• Required action
Repeat, exactly and completely, the entries shown underneath.

• Extracted information
---------------

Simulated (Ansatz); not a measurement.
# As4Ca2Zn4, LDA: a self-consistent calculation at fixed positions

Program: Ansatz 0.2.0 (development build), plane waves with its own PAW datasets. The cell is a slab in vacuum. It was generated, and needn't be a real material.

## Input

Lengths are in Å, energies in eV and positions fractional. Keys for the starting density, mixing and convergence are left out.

---------------

• Worked solution
Simulated (Ansatz); not a measurement.
# As4Ca2Zn4, LDA: a self-consistent calculation at fixed positions

Program: Ansatz 0.2.0 (development build), plane waves with its own PAW datasets. The cell is a slab in vacuum. It was generated, and needn't be a real material.

## Input

Lengths are in Å, energies in eV and positions fractional. Keys for the starting density, mixing and convergence are left out.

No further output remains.